• [Source information]:
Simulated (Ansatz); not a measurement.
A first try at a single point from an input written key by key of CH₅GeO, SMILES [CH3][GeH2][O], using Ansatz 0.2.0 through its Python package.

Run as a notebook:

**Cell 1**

• [Work task]:
For the records above, restate every line word for word.

• [Task result]:
Simulated (Ansatz); not a measurement.
A first try at a single point from an input written key by key of CH₅GeO, SMILES [CH3][GeH2][O], using Ansatz 0.2.0 through its Python package.

Run as a notebook:

**Cell 1**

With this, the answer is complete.